□ □ □ □ □

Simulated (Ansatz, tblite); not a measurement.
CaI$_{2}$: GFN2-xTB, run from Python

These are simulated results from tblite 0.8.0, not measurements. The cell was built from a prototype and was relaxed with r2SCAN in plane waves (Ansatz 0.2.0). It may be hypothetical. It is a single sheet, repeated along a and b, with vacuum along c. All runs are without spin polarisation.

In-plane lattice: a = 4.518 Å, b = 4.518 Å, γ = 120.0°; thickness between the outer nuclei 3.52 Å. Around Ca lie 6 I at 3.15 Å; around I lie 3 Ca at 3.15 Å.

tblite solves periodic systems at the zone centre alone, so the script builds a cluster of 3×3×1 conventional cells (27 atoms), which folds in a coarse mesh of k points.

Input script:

□ □ □ □ □

ACTIVITY
Go through the listing and print each line exactly as it appears.

YOUR SOLUTION
Simulated (Ansatz, tblite); not a measurement.
CaI$_{2}$: GFN2-xTB, run from Python

These are simulated results from tblite 0.8.0, not measurements. The cell was built from a prototype and was relaxed with r2SCAN in plane waves (Ansatz 0.2.0). It may be hypothetical. It is a single sheet, repeated along a and b, with vacuum along c. All runs are without spin polarisation.

In-plane lattice: a = 4.518 Å, b = 4.518 Å, γ = 120.0°; thickness between the outer nuclei 3.52 Å. Around Ca lie 6 I at 3.15 Å; around I lie 3 Ca at 3.15 Å.

tblite solves periodic systems at the zone centre alone, so the script builds a cluster of 3×3×1 conventional cells (27 atoms), which folds in a coarse mesh of k points.

Input script:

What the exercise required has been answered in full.